— Brief —
Entries follow. Set all of them down as they stand.

— Data for review —
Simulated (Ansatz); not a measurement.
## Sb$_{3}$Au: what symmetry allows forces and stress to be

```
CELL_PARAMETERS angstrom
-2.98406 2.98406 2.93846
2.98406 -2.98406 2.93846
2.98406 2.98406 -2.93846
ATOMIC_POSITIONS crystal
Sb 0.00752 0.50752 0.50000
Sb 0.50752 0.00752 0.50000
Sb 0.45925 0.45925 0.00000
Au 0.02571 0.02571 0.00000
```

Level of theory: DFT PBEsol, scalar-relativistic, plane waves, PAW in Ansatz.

— Exercise result —
Simulated (Ansatz); not a measurement.
## Sb$_{3}$Au: what symmetry allows forces and stress to be

```
CELL_PARAMETERS angstrom
-2.98406 2.98406 2.93846
2.98406 -2.98406 2.93846
2.98406 2.98406 -2.93846
ATOMIC_POSITIONS crystal
Sb 0.00752 0.50752 0.50000
Sb 0.50752 0.00752 0.50000
Sb 0.45925 0.45925 0.00000
Au 0.02571 0.02571 0.00000
```

Level of theory: DFT PBEsol, scalar-relativistic, plane waves, PAW in Ansatz.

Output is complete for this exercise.